* Work item *
Word for word, restate all of the records.

* Data listing *
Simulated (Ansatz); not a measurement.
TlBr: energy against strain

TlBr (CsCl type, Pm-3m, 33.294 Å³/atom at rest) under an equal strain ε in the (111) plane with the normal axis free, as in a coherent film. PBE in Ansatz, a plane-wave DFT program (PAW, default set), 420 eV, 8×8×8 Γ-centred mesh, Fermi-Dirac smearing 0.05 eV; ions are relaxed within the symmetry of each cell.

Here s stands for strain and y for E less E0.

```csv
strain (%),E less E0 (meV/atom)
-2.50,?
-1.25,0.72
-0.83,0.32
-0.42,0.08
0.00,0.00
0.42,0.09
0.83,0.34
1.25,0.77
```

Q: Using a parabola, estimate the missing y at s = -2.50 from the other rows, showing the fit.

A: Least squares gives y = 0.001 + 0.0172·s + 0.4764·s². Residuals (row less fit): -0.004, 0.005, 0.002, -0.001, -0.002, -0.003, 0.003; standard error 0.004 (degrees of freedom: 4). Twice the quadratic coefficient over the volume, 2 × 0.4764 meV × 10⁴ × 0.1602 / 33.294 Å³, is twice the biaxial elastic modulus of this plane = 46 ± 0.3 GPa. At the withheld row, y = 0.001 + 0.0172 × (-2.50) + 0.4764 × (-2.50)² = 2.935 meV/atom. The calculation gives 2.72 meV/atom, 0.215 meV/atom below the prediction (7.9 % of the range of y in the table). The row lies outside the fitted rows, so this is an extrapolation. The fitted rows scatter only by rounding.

* Task answer *
Simulated (Ansatz); not a measurement.
TlBr: energy against strain

TlBr (CsCl type, Pm-3m, 33.294 Å³/atom at rest) under an equal strain ε in the (111) plane with the normal axis free, as in a coherent film. PBE in Ansatz, a plane-wave DFT program (PAW, default set), 420 eV, 8×8×8 Γ-centred mesh, Fermi-Dirac smearing 0.05 eV; ions are relaxed within the symmetry of each cell.

Here s stands for strain and y for E less E0.

```csv
strain (%),E less E0 (meV/atom)
-2.50,?
-1.25,0.72
-0.83,0.32
-0.42,0.08
0.00,0.00
0.42,0.09
0.83,0.34
1.25,0.77
```

Q: Using a parabola, estimate the missing y at s = -2.50 from the other rows, showing the fit.

A: Least squares gives y = 0.001 + 0.0172·s + 0.4764·s². Residuals (row less fit): -0.004, 0.005, 0.002, -0.001, -0.002, -0.003, 0.003; standard error 0.004 (degrees of freedom: 4). Twice the quadratic coefficient over the volume, 2 × 0.4764 meV × 10⁴ × 0.1602 / 33.294 Å³, is twice the biaxial elastic modulus of this plane = 46 ± 0.3 GPa. At the withheld row, y = 0.001 + 0.0172 × (-2.50) + 0.4764 × (-2.50)² = 2.935 meV/atom. The calculation gives 2.72 meV/atom, 0.215 meV/atom below the prediction (7.9 % of the range of y in the table). The row lies outside the fitted rows, so this is an extrapolation. The fitted rows scatter only by rounding.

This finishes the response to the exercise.